_Extracted material_
::::::
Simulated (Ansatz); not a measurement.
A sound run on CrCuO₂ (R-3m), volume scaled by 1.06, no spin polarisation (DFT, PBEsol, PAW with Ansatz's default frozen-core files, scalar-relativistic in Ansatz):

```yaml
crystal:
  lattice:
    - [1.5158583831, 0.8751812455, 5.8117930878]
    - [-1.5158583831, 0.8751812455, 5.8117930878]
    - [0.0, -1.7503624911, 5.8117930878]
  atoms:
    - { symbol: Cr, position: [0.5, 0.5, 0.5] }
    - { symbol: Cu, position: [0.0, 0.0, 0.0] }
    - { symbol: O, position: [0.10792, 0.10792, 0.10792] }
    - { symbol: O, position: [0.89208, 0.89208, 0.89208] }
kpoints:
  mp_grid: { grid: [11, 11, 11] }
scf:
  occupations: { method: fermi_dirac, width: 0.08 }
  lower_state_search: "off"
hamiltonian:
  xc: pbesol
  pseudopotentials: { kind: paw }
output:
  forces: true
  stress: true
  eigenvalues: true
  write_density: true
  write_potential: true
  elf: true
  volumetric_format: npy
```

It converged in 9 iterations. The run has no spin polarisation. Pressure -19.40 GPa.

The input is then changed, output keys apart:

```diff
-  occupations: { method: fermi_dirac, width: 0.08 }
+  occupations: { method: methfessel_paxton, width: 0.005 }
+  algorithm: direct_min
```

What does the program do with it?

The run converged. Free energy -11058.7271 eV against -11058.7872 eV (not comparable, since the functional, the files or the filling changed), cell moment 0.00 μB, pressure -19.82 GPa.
::::::

_Assignment_
Begin at the first line of the records above and restate each line word for word, stopping after the line with "What does the program do with it?".

_Exercise result_
Simulated (Ansatz); not a measurement.
A sound run on CrCuO₂ (R-3m), volume scaled by 1.06, no spin polarisation (DFT, PBEsol, PAW with Ansatz's default frozen-core files, scalar-relativistic in Ansatz):

```yaml
crystal:
  lattice:
    - [1.5158583831, 0.8751812455, 5.8117930878]
    - [-1.5158583831, 0.8751812455, 5.8117930878]
    - [0.0, -1.7503624911, 5.8117930878]
  atoms:
    - { symbol: Cr, position: [0.5, 0.5, 0.5] }
    - { symbol: Cu, position: [0.0, 0.0, 0.0] }
    - { symbol: O, position: [0.10792, 0.10792, 0.10792] }
    - { symbol: O, position: [0.89208, 0.89208, 0.89208] }
kpoints:
  mp_grid: { grid: [11, 11, 11] }
scf:
  occupations: { method: fermi_dirac, width: 0.08 }
  lower_state_search: "off"
hamiltonian:
  xc: pbesol
  pseudopotentials: { kind: paw }
output:
  forces: true
  stress: true
  eigenvalues: true
  write_density: true
  write_potential: true
  elf: true
  volumetric_format: npy
```

It converged in 9 iterations. The run has no spin polarisation. Pressure -19.40 GPa.

The input is then changed, output keys apart:

```diff
-  occupations: { method: fermi_dirac, width: 0.08 }
+  occupations: { method: methfessel_paxton, width: 0.005 }
+  algorithm: direct_min
```

What does the program do with it?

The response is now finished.